DATASET RECORDS:
=======

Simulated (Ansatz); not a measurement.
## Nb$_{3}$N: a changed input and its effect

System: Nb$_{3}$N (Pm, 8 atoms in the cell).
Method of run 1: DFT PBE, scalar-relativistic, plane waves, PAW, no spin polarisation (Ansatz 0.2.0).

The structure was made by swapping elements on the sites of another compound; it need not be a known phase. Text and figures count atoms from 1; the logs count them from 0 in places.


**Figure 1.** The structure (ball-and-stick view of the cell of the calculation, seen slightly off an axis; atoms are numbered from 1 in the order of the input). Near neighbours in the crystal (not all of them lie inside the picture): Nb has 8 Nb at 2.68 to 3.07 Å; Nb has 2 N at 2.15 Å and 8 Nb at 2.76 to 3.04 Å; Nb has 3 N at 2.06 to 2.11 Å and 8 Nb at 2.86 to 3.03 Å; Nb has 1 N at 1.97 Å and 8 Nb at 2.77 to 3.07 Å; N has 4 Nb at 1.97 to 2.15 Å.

=======

WORK INSTRUCTION:
For each record above, print an exact copy.

TASK ANSWER:
Simulated (Ansatz); not a measurement.
## Nb$_{3}$N: a changed input and its effect

System: Nb$_{3}$N (Pm, 8 atoms in the cell).
Method of run 1: DFT PBE, scalar-relativistic, plane waves, PAW, no spin polarisation (Ansatz 0.2.0).

The structure was made by swapping elements on the sites of another compound; it need not be a known phase. Text and figures count atoms from 1; the logs count them from 0 in places.


**Figure 1.** The structure (ball-and-stick view of the cell of the calculation, seen slightly off an axis; atoms are numbered from 1 in the order of the input). Near neighbours in the crystal (not all of them lie inside the picture): Nb has 8 Nb at 2.68 to 3.07 Å; Nb has 2 N at 2.15 Å and 8 Nb at 2.76 to 3.04 Å; Nb has 3 N at 2.06 to 2.11 Å and 8 Nb at 2.86 to 3.03 Å; Nb has 1 N at 1.97 Å and 8 Nb at 2.77 to 3.07 Å; N has 4 Nb at 1.97 to 2.15 Å.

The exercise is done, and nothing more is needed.